━━ DATASET RECORDS ━━
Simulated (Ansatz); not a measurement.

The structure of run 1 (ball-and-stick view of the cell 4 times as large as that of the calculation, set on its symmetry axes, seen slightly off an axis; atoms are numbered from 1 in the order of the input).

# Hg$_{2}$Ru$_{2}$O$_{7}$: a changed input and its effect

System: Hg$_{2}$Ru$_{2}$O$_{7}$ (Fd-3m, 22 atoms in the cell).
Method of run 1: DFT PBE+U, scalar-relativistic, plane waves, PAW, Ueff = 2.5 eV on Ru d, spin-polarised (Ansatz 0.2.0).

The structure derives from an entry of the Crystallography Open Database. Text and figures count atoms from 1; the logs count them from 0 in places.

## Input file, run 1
━━━

• _WORK ORDER_
Give all the records above again, wording unchanged.

• _WORKED SOLUTION_
Simulated (Ansatz); not a measurement.

The structure of run 1 (ball-and-stick view of the cell 4 times as large as that of the calculation, set on its symmetry axes, seen slightly off an axis; atoms are numbered from 1 in the order of the input).

# Hg$_{2}$Ru$_{2}$O$_{7}$: a changed input and its effect

System: Hg$_{2}$Ru$_{2}$O$_{7}$ (Fd-3m, 22 atoms in the cell).
Method of run 1: DFT PBE+U, scalar-relativistic, plane waves, PAW, Ueff = 2.5 eV on Ru d, spin-polarised (Ansatz 0.2.0).

The structure derives from an entry of the Crystallography Open Database. Text and figures count atoms from 1; the logs count them from 0 in places.

## Input file, run 1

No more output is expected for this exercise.